== == ==

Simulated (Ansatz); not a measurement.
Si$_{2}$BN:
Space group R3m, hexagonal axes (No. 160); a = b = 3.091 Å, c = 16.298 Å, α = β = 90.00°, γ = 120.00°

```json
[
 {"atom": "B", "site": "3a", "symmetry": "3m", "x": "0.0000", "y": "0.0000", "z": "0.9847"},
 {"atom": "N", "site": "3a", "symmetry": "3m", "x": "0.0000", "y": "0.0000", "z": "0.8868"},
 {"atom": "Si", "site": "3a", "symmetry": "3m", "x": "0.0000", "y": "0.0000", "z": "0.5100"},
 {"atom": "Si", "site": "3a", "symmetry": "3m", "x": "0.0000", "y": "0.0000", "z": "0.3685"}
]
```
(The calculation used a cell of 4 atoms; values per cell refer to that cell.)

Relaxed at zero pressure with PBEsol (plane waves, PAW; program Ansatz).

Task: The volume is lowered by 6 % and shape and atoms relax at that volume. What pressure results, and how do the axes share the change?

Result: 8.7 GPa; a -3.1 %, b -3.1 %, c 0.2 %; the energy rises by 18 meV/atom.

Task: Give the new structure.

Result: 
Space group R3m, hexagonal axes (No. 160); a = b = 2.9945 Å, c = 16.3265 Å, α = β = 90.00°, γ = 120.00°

== == ==

### Exercise
Word for word, restate the whole of the material above.

### Exercise solution
Simulated (Ansatz); not a measurement.
Si$_{2}$BN:
Space group R3m, hexagonal axes (No. 160); a = b = 3.091 Å, c = 16.298 Å, α = β = 90.00°, γ = 120.00°

```json
[
 {"atom": "B", "site": "3a", "symmetry": "3m", "x": "0.0000", "y": "0.0000", "z": "0.9847"},
 {"atom": "N", "site": "3a", "symmetry": "3m", "x": "0.0000", "y": "0.0000", "z": "0.8868"},
 {"atom": "Si", "site": "3a", "symmetry": "3m", "x": "0.0000", "y": "0.0000", "z": "0.5100"},
 {"atom": "Si", "site": "3a", "symmetry": "3m", "x": "0.0000", "y": "0.0000", "z": "0.3685"}
]
```
(The calculation used a cell of 4 atoms; values per cell refer to that cell.)

Relaxed at zero pressure with PBEsol (plane waves, PAW; program Ansatz).

Task: The volume is lowered by 6 % and shape and atoms relax at that volume. What pressure results, and how do the axes share the change?

Result: 8.7 GPa; a -3.1 %, b -3.1 %, c 0.2 %; the energy rises by 18 meV/atom.

Task: Give the new structure.

Result: 
Space group R3m, hexagonal axes (No. 160); a = b = 2.9945 Å, c = 16.3265 Å, α = β = 90.00°, γ = 120.00°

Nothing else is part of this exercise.